• [WORK ITEM] In the data below, the answer is the run of lines from the line containing "0.14 | 20 | 44 |" through the line containing "-0.67 | 20 | 44 |", both included; print it exactly and nothing else.

☆ ☆ ☆ ☆
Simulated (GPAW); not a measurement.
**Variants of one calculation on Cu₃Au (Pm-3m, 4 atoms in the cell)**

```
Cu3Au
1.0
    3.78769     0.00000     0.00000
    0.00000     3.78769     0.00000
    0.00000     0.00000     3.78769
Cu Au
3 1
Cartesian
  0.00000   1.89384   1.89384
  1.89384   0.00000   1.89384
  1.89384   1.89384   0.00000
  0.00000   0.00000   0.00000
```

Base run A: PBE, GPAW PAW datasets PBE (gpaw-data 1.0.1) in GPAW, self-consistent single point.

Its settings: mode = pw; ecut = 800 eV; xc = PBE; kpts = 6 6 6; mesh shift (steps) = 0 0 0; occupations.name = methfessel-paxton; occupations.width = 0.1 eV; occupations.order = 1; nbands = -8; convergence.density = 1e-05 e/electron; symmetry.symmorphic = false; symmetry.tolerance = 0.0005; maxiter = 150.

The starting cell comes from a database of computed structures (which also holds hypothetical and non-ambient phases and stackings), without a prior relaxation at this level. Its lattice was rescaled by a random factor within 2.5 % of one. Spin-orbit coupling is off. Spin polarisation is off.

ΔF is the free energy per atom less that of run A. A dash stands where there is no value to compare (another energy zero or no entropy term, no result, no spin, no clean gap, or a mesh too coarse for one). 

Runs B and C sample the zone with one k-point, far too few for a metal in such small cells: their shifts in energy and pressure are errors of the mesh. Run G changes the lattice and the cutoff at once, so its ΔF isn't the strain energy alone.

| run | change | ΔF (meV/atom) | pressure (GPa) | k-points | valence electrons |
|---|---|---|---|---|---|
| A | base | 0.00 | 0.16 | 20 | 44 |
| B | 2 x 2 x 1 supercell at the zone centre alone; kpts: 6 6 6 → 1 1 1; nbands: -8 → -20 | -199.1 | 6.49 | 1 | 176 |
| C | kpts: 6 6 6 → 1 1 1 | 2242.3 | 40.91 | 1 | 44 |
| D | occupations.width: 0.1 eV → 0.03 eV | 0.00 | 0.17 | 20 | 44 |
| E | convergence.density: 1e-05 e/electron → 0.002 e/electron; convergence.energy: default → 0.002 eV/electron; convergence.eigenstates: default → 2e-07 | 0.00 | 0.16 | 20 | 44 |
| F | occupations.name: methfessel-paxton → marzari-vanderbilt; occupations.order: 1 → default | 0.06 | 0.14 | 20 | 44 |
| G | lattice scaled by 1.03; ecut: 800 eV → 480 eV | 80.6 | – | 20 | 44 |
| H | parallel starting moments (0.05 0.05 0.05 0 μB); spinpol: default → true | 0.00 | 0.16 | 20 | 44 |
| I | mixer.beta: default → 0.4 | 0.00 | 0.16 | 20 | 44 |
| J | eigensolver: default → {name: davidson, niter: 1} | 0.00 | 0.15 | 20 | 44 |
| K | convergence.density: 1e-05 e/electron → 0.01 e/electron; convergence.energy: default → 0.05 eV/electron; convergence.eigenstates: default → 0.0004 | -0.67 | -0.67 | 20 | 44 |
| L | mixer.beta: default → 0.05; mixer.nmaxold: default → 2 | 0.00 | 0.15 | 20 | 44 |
☆ ☆ ☆ ☆

• [WRITTEN ANSWER]
| F | occupations.name: methfessel-paxton → marzari-vanderbilt; occupations.order: 1 → default | 0.06 | 0.14 | 20 | 44 |
| G | lattice scaled by 1.03; ecut: 800 eV → 480 eV | 80.6 | – | 20 | 44 |
| H | parallel starting moments (0.05 0.05 0.05 0 μB); spinpol: default → true | 0.00 | 0.16 | 20 | 44 |
| I | mixer.beta: default → 0.4 | 0.00 | 0.16 | 20 | 44 |
| J | eigensolver: default → {name: davidson, niter: 1} | 0.00 | 0.15 | 20 | 44 |
| K | convergence.density: 1e-05 e/electron → 0.01 e/electron; convergence.energy: default → 0.05 eV/electron; convergence.eigenstates: default → 0.0004 | -0.67 | -0.67 | 20 | 44 |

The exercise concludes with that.